-- THE DATA follows --
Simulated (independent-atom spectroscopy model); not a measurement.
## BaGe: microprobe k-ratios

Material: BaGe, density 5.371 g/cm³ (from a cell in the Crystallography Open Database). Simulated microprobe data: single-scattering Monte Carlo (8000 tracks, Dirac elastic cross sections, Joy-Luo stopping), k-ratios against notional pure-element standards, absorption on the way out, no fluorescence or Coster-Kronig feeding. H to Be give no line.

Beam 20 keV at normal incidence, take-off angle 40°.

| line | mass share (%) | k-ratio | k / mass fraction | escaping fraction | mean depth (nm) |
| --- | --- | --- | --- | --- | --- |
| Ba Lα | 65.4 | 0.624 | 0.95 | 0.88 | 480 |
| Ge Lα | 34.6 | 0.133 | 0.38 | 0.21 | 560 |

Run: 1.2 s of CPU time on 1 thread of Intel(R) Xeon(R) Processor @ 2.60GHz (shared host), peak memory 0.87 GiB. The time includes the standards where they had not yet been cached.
-- THE DATA concluded --

ACTION ITEM: Within the listing above, extract exactly the lines from the line with "Material: BaGe, density" to the line with "0.21 | 560 |", the two named lines included, and no others.

ANSWER SECTION:
Material: BaGe, density 5.371 g/cm³ (from a cell in the Crystallography Open Database). Simulated microprobe data: single-scattering Monte Carlo (8000 tracks, Dirac elastic cross sections, Joy-Luo stopping), k-ratios against notional pure-element standards, absorption on the way out, no fluorescence or Coster-Kronig feeding. H to Be give no line.

Beam 20 keV at normal incidence, take-off angle 40°.

| line | mass share (%) | k-ratio | k / mass fraction | escaping fraction | mean depth (nm) |
| --- | --- | --- | --- | --- | --- |
| Ba Lα | 65.4 | 0.624 | 0.95 | 0.88 | 480 |
| Ge Lα | 34.6 | 0.133 | 0.38 | 0.21 | 560 |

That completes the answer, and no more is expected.